» **Requirement**:
Once the line with "yz | xz | xy |" is found in the data, output it and each following line exactly, up to and including the line with "0.7 | 41.4 |", and nothing before or after.

» **Data records**:
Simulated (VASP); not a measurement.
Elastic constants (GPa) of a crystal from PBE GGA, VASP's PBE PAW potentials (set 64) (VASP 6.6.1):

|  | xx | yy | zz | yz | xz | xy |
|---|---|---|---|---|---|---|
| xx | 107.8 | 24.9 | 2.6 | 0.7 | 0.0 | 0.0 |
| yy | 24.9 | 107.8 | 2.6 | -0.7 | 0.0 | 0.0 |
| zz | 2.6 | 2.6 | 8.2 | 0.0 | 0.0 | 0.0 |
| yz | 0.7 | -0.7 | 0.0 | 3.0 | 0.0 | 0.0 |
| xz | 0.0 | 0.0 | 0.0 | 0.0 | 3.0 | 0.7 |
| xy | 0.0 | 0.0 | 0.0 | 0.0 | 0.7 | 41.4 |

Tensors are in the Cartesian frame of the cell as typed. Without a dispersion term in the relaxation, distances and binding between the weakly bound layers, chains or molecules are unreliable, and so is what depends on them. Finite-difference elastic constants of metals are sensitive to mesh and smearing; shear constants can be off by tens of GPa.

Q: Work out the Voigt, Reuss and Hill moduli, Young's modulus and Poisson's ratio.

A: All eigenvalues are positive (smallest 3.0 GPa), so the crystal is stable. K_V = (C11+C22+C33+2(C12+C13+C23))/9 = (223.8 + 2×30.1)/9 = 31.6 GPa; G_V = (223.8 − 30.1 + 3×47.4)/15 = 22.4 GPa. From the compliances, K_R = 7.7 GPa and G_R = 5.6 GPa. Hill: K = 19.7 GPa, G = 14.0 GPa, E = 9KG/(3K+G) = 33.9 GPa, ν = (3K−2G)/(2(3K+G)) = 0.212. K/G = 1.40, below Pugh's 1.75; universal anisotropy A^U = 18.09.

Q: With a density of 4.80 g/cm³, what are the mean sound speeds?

» **Problem solution**:
|  | xx | yy | zz | yz | xz | xy |
|---|---|---|---|---|---|---|
| xx | 107.8 | 24.9 | 2.6 | 0.7 | 0.0 | 0.0 |
| yy | 24.9 | 107.8 | 2.6 | -0.7 | 0.0 | 0.0 |
| zz | 2.6 | 2.6 | 8.2 | 0.0 | 0.0 | 0.0 |
| yz | 0.7 | -0.7 | 0.0 | 3.0 | 0.0 | 0.0 |
| xz | 0.0 | 0.0 | 0.0 | 0.0 | 3.0 | 0.7 |
| xy | 0.0 | 0.0 | 0.0 | 0.0 | 0.7 | 41.4 |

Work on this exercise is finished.